**Required action**
From the first line to the last, print the data exactly as written.

####

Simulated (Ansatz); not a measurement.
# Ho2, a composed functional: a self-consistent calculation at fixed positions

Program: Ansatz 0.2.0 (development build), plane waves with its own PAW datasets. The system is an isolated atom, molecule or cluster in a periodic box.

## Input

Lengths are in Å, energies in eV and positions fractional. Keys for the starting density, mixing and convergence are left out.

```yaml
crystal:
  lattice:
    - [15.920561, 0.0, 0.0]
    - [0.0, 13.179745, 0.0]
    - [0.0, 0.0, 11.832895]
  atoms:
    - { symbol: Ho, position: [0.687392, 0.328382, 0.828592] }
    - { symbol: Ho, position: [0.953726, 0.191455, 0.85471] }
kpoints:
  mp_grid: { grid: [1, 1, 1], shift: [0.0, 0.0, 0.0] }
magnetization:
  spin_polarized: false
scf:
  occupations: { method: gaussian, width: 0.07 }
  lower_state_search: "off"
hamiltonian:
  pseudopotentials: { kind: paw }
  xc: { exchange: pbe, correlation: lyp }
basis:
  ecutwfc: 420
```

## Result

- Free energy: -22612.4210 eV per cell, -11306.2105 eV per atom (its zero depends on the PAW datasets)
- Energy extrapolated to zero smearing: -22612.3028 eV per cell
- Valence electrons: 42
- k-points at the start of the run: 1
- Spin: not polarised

####

**Your solution**
Simulated (Ansatz); not a measurement.
# Ho2, a composed functional: a self-consistent calculation at fixed positions

Program: Ansatz 0.2.0 (development build), plane waves with its own PAW datasets. The system is an isolated atom, molecule or cluster in a periodic box.

## Input

Lengths are in Å, energies in eV and positions fractional. Keys for the starting density, mixing and convergence are left out.

```yaml
crystal:
  lattice:
    - [15.920561, 0.0, 0.0]
    - [0.0, 13.179745, 0.0]
    - [0.0, 0.0, 11.832895]
  atoms:
    - { symbol: Ho, position: [0.687392, 0.328382, 0.828592] }
    - { symbol: Ho, position: [0.953726, 0.191455, 0.85471] }
kpoints:
  mp_grid: { grid: [1, 1, 1], shift: [0.0, 0.0, 0.0] }
magnetization:
  spin_polarized: false
scf:
  occupations: { method: gaussian, width: 0.07 }
  lower_state_search: "off"
hamiltonian:
  pseudopotentials: { kind: paw }
  xc: { exchange: pbe, correlation: lyp }
basis:
  ecutwfc: 420
```

## Result

- Free energy: -22612.4210 eV per cell, -11306.2105 eV per atom (its zero depends on the PAW datasets)
- Energy extrapolated to zero smearing: -22612.3028 eV per cell
- Valence electrons: 42
- k-points at the start of the run: 1
- Spin: not polarised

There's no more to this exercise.